Entries shown –
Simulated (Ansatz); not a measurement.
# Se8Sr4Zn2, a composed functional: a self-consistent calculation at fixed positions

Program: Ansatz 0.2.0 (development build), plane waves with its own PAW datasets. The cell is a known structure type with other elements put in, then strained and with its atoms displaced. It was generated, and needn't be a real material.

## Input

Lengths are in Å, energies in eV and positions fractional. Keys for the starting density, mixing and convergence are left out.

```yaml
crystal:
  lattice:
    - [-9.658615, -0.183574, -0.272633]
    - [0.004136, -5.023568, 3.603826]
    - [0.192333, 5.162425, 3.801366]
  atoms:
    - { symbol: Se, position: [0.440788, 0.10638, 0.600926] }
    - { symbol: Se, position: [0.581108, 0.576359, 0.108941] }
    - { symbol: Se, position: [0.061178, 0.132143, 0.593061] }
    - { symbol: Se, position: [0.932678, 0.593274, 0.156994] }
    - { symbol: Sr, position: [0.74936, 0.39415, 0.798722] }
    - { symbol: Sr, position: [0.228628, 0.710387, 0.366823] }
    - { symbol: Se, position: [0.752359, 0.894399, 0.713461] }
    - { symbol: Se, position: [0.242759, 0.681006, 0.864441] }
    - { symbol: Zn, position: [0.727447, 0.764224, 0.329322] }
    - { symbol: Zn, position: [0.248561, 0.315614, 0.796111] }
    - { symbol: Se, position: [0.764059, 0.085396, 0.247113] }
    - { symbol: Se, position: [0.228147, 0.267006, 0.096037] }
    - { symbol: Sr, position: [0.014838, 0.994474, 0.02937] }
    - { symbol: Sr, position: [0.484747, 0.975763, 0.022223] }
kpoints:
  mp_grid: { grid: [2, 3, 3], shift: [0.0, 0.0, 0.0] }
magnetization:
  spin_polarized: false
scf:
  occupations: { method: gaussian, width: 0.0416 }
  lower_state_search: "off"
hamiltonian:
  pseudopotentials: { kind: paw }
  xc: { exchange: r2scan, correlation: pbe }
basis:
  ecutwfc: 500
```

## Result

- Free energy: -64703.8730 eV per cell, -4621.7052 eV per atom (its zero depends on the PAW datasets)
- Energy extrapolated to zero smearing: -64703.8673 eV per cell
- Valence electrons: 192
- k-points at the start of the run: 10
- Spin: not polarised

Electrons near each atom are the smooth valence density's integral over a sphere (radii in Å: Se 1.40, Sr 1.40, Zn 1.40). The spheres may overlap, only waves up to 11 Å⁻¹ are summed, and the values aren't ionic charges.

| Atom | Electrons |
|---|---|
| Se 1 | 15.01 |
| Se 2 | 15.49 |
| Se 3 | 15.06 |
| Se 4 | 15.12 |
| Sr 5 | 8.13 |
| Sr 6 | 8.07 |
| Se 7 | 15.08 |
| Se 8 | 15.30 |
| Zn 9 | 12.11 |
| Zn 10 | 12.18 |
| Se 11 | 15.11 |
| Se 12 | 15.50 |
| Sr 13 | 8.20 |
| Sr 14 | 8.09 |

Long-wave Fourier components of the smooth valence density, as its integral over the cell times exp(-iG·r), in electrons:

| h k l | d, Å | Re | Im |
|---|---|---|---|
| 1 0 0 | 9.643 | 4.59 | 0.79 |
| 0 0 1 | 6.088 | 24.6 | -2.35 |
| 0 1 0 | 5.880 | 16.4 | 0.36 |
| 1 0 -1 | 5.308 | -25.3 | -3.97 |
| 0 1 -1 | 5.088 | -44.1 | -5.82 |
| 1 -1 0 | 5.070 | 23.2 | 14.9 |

Work item – Above are the records; repeat exactly the lines from the one holding "14 | 8.09 |" down to the one holding "16.4 | 0.36 |", end lines included.

Response –
| Sr 14 | 8.09 |

Long-wave Fourier components of the smooth valence density, as its integral over the cell times exp(-iG·r), in electrons:

| h k l | d, Å | Re | Im |
|---|---|---|---|
| 1 0 0 | 9.643 | 4.59 | 0.79 |
| 0 0 1 | 6.088 | 24.6 | -2.35 |
| 0 1 0 | 5.880 | 16.4 | 0.36 |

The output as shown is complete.